- Data for analysis -
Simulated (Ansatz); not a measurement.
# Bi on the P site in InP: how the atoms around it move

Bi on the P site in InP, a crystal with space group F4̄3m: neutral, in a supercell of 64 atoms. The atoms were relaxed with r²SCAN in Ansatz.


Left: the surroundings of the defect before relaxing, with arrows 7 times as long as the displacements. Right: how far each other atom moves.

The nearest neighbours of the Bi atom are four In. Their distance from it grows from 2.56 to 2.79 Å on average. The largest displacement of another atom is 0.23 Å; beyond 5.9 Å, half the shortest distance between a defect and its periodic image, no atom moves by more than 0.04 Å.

- Activity -
The data above needs to be repeated exactly, line for line.

- Answer section -
Simulated (Ansatz); not a measurement.
# Bi on the P site in InP: how the atoms around it move

Bi on the P site in InP, a crystal with space group F4̄3m: neutral, in a supercell of 64 atoms. The atoms were relaxed with r²SCAN in Ansatz.


Left: the surroundings of the defect before relaxing, with arrows 7 times as long as the displacements. Right: how far each other atom moves.

The nearest neighbours of the Bi atom are four In. Their distance from it grows from 2.56 to 2.79 Å on average. The largest displacement of another atom is 0.23 Å; beyond 5.9 Å, half the shortest distance between a defect and its periodic image, no atom moves by more than 0.04 Å.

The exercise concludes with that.